Action item:
Go from the first line below to the one with "So far: The" and print each line exactly.

Extracted data:
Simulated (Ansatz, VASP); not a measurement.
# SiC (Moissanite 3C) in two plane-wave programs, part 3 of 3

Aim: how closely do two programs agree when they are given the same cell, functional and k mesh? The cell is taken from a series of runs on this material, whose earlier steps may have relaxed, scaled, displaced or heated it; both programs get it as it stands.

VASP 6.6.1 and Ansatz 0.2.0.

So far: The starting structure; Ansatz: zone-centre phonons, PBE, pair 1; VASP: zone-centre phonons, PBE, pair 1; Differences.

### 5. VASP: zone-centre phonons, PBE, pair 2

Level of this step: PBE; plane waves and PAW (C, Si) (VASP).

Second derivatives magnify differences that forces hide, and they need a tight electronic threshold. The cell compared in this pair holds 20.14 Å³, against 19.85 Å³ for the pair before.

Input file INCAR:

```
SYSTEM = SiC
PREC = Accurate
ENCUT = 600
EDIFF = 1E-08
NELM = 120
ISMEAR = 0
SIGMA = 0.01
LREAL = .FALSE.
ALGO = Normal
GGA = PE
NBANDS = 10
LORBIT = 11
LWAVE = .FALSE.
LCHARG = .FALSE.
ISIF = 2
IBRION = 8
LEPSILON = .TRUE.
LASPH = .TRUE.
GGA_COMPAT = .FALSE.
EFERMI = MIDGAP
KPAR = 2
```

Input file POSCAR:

Exercise solution:
Simulated (Ansatz, VASP); not a measurement.
# SiC (Moissanite 3C) in two plane-wave programs, part 3 of 3

Aim: how closely do two programs agree when they are given the same cell, functional and k mesh? The cell is taken from a series of runs on this material, whose earlier steps may have relaxed, scaled, displaced or heated it; both programs get it as it stands.

VASP 6.6.1 and Ansatz 0.2.0.

So far: The starting structure; Ansatz: zone-centre phonons, PBE, pair 1; VASP: zone-centre phonons, PBE, pair 1; Differences.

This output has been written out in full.